### Work request
All records below are to be repeated precisely, with nothing added.

┏━━

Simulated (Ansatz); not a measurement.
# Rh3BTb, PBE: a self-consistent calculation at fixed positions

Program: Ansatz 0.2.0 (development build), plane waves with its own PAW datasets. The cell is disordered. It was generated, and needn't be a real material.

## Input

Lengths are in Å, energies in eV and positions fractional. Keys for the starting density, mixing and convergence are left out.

┗━━

### Written answer
Simulated (Ansatz); not a measurement.
# Rh3BTb, PBE: a self-consistent calculation at fixed positions

Program: Ansatz 0.2.0 (development build), plane waves with its own PAW datasets. The cell is disordered. It was generated, and needn't be a real material.

## Input

Lengths are in Å, energies in eV and positions fractional. Keys for the starting density, mixing and convergence are left out.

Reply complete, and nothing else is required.